### Record excerpts:
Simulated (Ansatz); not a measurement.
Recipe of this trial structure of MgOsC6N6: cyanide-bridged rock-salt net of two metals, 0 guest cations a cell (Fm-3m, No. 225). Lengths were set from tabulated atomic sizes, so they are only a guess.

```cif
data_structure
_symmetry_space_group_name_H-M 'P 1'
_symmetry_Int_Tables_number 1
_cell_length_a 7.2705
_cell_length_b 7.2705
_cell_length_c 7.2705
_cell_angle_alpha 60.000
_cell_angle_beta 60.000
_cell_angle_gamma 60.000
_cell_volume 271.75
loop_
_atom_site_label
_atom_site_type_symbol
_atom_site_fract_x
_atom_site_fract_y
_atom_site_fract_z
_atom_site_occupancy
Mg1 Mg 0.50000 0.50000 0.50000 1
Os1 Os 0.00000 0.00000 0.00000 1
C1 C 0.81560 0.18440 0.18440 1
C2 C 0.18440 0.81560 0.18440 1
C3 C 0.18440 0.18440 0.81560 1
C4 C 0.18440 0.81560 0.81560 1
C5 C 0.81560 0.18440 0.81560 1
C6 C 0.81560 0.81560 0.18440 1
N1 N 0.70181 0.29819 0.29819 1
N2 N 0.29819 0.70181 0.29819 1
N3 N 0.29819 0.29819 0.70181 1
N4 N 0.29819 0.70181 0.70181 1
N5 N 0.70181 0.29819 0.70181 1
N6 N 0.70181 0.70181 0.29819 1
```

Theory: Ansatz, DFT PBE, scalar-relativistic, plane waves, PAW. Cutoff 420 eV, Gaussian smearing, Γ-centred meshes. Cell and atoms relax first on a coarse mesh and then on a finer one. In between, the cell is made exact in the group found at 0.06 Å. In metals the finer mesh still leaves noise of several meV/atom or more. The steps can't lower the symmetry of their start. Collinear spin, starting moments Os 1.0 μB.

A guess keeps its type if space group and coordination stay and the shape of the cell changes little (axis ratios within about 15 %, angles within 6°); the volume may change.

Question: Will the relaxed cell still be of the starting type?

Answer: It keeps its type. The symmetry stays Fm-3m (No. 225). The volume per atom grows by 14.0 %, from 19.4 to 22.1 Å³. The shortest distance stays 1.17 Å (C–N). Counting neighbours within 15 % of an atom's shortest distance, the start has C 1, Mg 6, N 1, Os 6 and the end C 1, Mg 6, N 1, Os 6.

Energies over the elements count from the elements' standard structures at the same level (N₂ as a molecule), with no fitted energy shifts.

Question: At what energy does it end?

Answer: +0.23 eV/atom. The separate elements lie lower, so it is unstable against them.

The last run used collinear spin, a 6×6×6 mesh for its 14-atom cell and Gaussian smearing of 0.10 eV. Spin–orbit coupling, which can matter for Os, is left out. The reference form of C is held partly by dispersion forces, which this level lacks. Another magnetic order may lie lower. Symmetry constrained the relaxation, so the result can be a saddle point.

### Action item:
Extract the lines of the preceding material that run from the line with "Energies over the" through the line with "Answer: +0.23 eV/atom.", inclusive, reproducing them exactly and adding nothing.

### Response area:
Energies over the elements count from the elements' standard structures at the same level (N₂ as a molecule), with no fitted energy shifts.

Question: At what energy does it end?

Answer: +0.23 eV/atom. The separate elements lie lower, so it is unstable against them.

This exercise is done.